> [ACTIVITY]
Your answer is the listing, printed exactly as given.

═══ SUPPLIED RECORDS ═══

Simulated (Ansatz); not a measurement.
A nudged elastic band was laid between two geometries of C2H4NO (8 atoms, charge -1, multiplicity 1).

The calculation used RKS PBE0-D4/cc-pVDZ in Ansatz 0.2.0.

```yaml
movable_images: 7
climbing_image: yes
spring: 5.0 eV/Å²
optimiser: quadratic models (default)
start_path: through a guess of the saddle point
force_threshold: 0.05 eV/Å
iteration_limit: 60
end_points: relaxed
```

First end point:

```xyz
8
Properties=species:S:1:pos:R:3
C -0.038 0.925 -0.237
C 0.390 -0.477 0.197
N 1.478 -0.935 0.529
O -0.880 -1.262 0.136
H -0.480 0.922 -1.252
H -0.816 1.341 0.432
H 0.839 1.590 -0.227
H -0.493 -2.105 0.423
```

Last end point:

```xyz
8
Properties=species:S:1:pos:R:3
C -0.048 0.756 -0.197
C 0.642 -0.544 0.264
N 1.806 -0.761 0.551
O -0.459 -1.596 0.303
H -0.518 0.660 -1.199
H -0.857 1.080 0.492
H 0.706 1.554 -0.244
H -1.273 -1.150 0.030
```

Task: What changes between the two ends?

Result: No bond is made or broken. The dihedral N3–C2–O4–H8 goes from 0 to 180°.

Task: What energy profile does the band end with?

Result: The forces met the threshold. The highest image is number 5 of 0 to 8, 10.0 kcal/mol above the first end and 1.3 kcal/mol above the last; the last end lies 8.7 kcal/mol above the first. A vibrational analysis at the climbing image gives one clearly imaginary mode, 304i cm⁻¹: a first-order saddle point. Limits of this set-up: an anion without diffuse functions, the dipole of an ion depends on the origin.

═══

> [EXERCISE SOLUTION]
Simulated (Ansatz); not a measurement.
A nudged elastic band was laid between two geometries of C2H4NO (8 atoms, charge -1, multiplicity 1).

The calculation used RKS PBE0-D4/cc-pVDZ in Ansatz 0.2.0.

```yaml
movable_images: 7
climbing_image: yes
spring: 5.0 eV/Å²
optimiser: quadratic models (default)
start_path: through a guess of the saddle point
force_threshold: 0.05 eV/Å
iteration_limit: 60
end_points: relaxed
```

First end point:

```xyz
8
Properties=species:S:1:pos:R:3
C -0.038 0.925 -0.237
C 0.390 -0.477 0.197
N 1.478 -0.935 0.529
O -0.880 -1.262 0.136
H -0.480 0.922 -1.252
H -0.816 1.341 0.432
H 0.839 1.590 -0.227
H -0.493 -2.105 0.423
```

Last end point:

```xyz
8
Properties=species:S:1:pos:R:3
C -0.048 0.756 -0.197
C 0.642 -0.544 0.264
N 1.806 -0.761 0.551
O -0.459 -1.596 0.303
H -0.518 0.660 -1.199
H -0.857 1.080 0.492
H 0.706 1.554 -0.244
H -1.273 -1.150 0.030
```

Task: What changes between the two ends?

Result: No bond is made or broken. The dihedral N3–C2–O4–H8 goes from 0 to 180°.

Task: What energy profile does the band end with?

Result: The forces met the threshold. The highest image is number 5 of 0 to 8, 10.0 kcal/mol above the first end and 1.3 kcal/mol above the last; the last end lies 8.7 kcal/mol above the first. A vibrational analysis at the climbing image gives one clearly imaginary mode, 304i cm⁻¹: a first-order saddle point. Limits of this set-up: an anion without diffuse functions, the dipole of an ion depends on the origin.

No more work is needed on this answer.